-----
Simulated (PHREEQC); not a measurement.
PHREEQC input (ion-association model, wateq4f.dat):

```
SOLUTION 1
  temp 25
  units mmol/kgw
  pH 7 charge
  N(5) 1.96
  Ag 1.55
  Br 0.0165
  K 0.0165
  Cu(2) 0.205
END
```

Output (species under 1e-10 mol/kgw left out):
-----

Mind each word and retype the entire listing above.

• [Worked solution]
Simulated (PHREEQC); not a measurement.
PHREEQC input (ion-association model, wateq4f.dat):

```
SOLUTION 1
  temp 25
  units mmol/kgw
  pH 7 charge
  N(5) 1.96
  Ag 1.55
  Br 0.0165
  K 0.0165
  Cu(2) 0.205
END
```

Output (species under 1e-10 mol/kgw left out):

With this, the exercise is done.